-- Task item --
Output, exactly and in full, the entries that appear below.

*** Opening Data for review ***

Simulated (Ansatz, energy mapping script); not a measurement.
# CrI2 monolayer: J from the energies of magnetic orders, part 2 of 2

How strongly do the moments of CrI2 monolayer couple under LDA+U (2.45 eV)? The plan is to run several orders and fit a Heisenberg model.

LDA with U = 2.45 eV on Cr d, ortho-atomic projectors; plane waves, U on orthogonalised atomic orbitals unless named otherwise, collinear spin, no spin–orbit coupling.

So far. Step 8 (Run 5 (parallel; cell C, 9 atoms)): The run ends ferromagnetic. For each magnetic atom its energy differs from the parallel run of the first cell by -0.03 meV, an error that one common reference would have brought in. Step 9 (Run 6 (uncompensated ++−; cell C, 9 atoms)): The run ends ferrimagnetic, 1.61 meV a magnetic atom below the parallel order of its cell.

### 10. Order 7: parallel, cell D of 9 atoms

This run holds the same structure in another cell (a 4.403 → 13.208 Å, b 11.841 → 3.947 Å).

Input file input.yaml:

*** Closing Data for review ***

-- Written solution --
Simulated (Ansatz, energy mapping script); not a measurement.
# CrI2 monolayer: J from the energies of magnetic orders, part 2 of 2

How strongly do the moments of CrI2 monolayer couple under LDA+U (2.45 eV)? The plan is to run several orders and fit a Heisenberg model.

LDA with U = 2.45 eV on Cr d, ortho-atomic projectors; plane waves, U on orthogonalised atomic orbitals unless named otherwise, collinear spin, no spin–orbit coupling.

So far. Step 8 (Run 5 (parallel; cell C, 9 atoms)): The run ends ferromagnetic. For each magnetic atom its energy differs from the parallel run of the first cell by -0.03 meV, an error that one common reference would have brought in. Step 9 (Run 6 (uncompensated ++−; cell C, 9 atoms)): The run ends ferrimagnetic, 1.61 meV a magnetic atom below the parallel order of its cell.

### 10. Order 7: parallel, cell D of 9 atoms

This run holds the same structure in another cell (a 4.403 → 13.208 Å, b 11.841 → 3.947 Å).

Input file input.yaml:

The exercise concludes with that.